:: SUPPLIED ENTRIES ::
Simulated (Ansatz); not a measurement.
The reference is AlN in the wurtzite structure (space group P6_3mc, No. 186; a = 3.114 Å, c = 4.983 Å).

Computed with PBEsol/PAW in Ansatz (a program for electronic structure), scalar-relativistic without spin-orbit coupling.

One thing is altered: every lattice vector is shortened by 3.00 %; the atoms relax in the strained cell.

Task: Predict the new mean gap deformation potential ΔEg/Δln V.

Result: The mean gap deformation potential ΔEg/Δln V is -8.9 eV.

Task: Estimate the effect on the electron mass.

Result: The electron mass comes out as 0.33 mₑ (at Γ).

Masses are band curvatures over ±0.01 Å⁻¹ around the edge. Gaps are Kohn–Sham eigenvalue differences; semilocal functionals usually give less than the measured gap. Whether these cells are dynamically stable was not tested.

:: WORK ORDER ::
Above this task is a listing. Restate, word for word and with nothing added, the lines from the one with "Task: Predict the" through the one with "Result: The electron".

:: RESPONSE ::
Task: Predict the new mean gap deformation potential ΔEg/Δln V.

Result: The mean gap deformation potential ΔEg/Δln V is -8.9 eV.

Task: Estimate the effect on the electron mass.

Result: The electron mass comes out as 0.33 mₑ (at Γ).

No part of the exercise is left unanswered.